• EXTRACTED RECORDS:
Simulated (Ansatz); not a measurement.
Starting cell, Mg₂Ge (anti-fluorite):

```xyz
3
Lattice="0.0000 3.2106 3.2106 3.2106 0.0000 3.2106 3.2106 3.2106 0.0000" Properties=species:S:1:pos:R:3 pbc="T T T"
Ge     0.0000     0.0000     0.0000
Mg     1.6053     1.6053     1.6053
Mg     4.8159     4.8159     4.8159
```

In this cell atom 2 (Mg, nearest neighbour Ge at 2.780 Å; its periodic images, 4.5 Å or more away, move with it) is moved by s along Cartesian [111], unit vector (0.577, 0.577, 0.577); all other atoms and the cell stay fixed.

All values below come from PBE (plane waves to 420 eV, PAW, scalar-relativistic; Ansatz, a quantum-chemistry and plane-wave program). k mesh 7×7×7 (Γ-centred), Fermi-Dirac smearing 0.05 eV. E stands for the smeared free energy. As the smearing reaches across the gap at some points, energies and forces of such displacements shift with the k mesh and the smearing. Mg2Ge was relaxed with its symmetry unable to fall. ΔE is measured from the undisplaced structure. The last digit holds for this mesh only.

• EXERCISE: Of the entries above, repeat exactly the lines from the line with "Starting cell, Mg₂Ge" through the line with "In this cell", both of them included.

• WORKED SOLUTION:
Starting cell, Mg₂Ge (anti-fluorite):

```xyz
3
Lattice="0.0000 3.2106 3.2106 3.2106 0.0000 3.2106 3.2106 3.2106 0.0000" Properties=species:S:1:pos:R:3 pbc="T T T"
Ge     0.0000     0.0000     0.0000
Mg     1.6053     1.6053     1.6053
Mg     4.8159     4.8159     4.8159
```

In this cell atom 2 (Mg, nearest neighbour Ge at 2.780 Å; its periodic images, 4.5 Å or more away, move with it) is moved by s along Cartesian [111], unit vector (0.577, 0.577, 0.577); all other atoms and the cell stay fixed.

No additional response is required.